= = = = = = =
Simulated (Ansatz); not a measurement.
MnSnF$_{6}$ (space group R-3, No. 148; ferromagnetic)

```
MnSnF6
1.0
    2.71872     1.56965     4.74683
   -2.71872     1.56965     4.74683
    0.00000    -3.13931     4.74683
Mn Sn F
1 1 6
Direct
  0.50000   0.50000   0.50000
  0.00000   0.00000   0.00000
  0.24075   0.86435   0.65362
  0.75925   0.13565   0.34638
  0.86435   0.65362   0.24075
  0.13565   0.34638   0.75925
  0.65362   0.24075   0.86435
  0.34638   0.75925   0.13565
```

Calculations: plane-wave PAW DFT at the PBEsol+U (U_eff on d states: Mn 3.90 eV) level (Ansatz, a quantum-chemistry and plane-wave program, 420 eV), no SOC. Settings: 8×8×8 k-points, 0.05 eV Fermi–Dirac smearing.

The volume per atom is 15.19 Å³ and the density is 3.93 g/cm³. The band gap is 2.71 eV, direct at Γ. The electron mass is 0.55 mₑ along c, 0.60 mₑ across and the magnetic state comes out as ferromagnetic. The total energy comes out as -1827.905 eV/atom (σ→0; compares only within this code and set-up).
= = = = = = =

▶ Work order: Give back the material above without altering a single word.

▶ Written solution:
Simulated (Ansatz); not a measurement.
MnSnF$_{6}$ (space group R-3, No. 148; ferromagnetic)

```
MnSnF6
1.0
    2.71872     1.56965     4.74683
   -2.71872     1.56965     4.74683
    0.00000    -3.13931     4.74683
Mn Sn F
1 1 6
Direct
  0.50000   0.50000   0.50000
  0.00000   0.00000   0.00000
  0.24075   0.86435   0.65362
  0.75925   0.13565   0.34638
  0.86435   0.65362   0.24075
  0.13565   0.34638   0.75925
  0.65362   0.24075   0.86435
  0.34638   0.75925   0.13565
```

Calculations: plane-wave PAW DFT at the PBEsol+U (U_eff on d states: Mn 3.90 eV) level (Ansatz, a quantum-chemistry and plane-wave program, 420 eV), no SOC. Settings: 8×8×8 k-points, 0.05 eV Fermi–Dirac smearing.

The volume per atom is 15.19 Å³ and the density is 3.93 g/cm³. The band gap is 2.71 eV, direct at Γ. The electron mass is 0.55 mₑ along c, 0.60 mₑ across and the magnetic state comes out as ferromagnetic. The total energy comes out as -1827.905 eV/atom (σ→0; compares only within this code and set-up).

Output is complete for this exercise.